## [Required action]
Your answer should be only the lines below from the one with "Level of theory: PBEsol" to the one with "Answer: B, Sn", repeated exactly, ends included.

## [Listed entries]
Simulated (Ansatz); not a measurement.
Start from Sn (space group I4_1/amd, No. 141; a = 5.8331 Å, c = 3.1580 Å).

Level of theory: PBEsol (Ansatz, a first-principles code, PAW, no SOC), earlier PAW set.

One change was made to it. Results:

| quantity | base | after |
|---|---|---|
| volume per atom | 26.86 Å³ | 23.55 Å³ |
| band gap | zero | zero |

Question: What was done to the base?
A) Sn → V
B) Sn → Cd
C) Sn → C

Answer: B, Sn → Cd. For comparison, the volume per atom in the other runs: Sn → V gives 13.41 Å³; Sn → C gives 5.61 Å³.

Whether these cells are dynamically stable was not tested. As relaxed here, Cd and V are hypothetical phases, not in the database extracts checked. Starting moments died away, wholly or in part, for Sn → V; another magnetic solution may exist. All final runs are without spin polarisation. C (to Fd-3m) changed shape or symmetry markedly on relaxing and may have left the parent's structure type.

## [Exercise response]
Level of theory: PBEsol (Ansatz, a first-principles code, PAW, no SOC), earlier PAW set.

One change was made to it. Results:

| quantity | base | after |
|---|---|---|
| volume per atom | 26.86 Å³ | 23.55 Å³ |
| band gap | zero | zero |

Question: What was done to the base?
A) Sn → V
B) Sn → Cd
C) Sn → C

Answer: B, Sn → Cd. For comparison, the volume per atom in the other runs: Sn → V gives 13.41 Å³; Sn → C gives 5.61 Å³.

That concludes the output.